ASSIGNMENT:
Return the data below, unchanged.

*** INPUT DATA ***

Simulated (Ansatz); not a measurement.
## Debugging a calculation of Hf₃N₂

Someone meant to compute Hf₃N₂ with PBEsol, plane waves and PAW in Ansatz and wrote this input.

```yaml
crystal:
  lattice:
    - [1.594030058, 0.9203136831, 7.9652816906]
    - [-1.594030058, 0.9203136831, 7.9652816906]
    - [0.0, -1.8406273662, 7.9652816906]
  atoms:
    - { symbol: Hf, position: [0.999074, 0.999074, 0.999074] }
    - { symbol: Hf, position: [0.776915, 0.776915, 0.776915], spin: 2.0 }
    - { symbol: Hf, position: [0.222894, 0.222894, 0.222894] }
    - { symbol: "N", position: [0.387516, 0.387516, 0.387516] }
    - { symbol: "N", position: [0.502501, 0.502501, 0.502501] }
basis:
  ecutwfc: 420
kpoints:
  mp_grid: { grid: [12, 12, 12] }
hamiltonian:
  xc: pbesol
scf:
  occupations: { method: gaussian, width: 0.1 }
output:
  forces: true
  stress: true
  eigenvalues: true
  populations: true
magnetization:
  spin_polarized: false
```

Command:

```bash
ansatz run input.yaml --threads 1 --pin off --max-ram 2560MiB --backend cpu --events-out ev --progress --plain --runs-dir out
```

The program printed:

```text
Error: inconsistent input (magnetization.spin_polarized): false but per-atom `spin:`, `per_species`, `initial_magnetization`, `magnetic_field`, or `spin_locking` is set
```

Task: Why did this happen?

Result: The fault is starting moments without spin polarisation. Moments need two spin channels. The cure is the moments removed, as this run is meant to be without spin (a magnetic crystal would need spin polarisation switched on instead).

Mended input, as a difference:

*** End of INPUT DATA ***

WRITTEN SOLUTION:
Simulated (Ansatz); not a measurement.
## Debugging a calculation of Hf₃N₂

Someone meant to compute Hf₃N₂ with PBEsol, plane waves and PAW in Ansatz and wrote this input.

```yaml
crystal:
  lattice:
    - [1.594030058, 0.9203136831, 7.9652816906]
    - [-1.594030058, 0.9203136831, 7.9652816906]
    - [0.0, -1.8406273662, 7.9652816906]
  atoms:
    - { symbol: Hf, position: [0.999074, 0.999074, 0.999074] }
    - { symbol: Hf, position: [0.776915, 0.776915, 0.776915], spin: 2.0 }
    - { symbol: Hf, position: [0.222894, 0.222894, 0.222894] }
    - { symbol: "N", position: [0.387516, 0.387516, 0.387516] }
    - { symbol: "N", position: [0.502501, 0.502501, 0.502501] }
basis:
  ecutwfc: 420
kpoints:
  mp_grid: { grid: [12, 12, 12] }
hamiltonian:
  xc: pbesol
scf:
  occupations: { method: gaussian, width: 0.1 }
output:
  forces: true
  stress: true
  eigenvalues: true
  populations: true
magnetization:
  spin_polarized: false
```

Command:

```bash
ansatz run input.yaml --threads 1 --pin off --max-ram 2560MiB --backend cpu --events-out ev --progress --plain --runs-dir out
```

The program printed:

```text
Error: inconsistent input (magnetization.spin_polarized): false but per-atom `spin:`, `per_species`, `initial_magnetization`, `magnetic_field`, or `spin_locking` is set
```

Task: Why did this happen?

Result: The fault is starting moments without spin polarisation. Moments need two spin channels. The cure is the moments removed, as this run is meant to be without spin (a magnetic crystal would need spin polarisation switched on instead).

Mended input, as a difference:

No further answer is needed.